→ **Action item**
Please write out the listing beneath this sentence exactly, from its first line to the line with "Input file for", and stop there.

→ **Data extract**
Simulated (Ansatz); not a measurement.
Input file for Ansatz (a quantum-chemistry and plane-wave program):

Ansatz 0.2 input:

→ **Written reply**
Simulated (Ansatz); not a measurement.
Input file for Ansatz (a quantum-chemistry and plane-wave program):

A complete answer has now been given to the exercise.